- EXTRACTED MATERIAL -
────

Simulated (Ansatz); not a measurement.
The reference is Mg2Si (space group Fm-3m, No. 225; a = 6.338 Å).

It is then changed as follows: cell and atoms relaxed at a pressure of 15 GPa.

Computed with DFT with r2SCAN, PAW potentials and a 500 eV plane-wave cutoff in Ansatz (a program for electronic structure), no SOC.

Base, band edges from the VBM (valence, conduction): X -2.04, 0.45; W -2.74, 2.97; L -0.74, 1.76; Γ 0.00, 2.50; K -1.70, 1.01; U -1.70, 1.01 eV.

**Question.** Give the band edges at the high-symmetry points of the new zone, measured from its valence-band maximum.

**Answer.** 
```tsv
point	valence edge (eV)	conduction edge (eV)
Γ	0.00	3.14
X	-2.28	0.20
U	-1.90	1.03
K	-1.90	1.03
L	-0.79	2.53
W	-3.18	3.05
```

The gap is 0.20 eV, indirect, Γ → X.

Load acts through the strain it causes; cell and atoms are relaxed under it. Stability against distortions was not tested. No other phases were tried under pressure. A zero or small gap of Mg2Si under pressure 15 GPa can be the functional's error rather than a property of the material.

────

- ACTION ITEM -
Retype the records above, but only those lines that fall between the line containing "its valence-band maximum." and the line containing "The gap is 0.20 eV, indirect, Γ → X.", with both of those lines included, exactly as written.

- TASK RESULT -
**Question.** Give the band edges at the high-symmetry points of the new zone, measured from its valence-band maximum.

**Answer.** 
```tsv
point	valence edge (eV)	conduction edge (eV)
Γ	0.00	3.14
X	-2.28	0.20
U	-1.90	1.03
K	-1.90	1.03
L	-0.79	2.53
W	-3.18	3.05
```

The gap is 0.20 eV, indirect, Γ → X.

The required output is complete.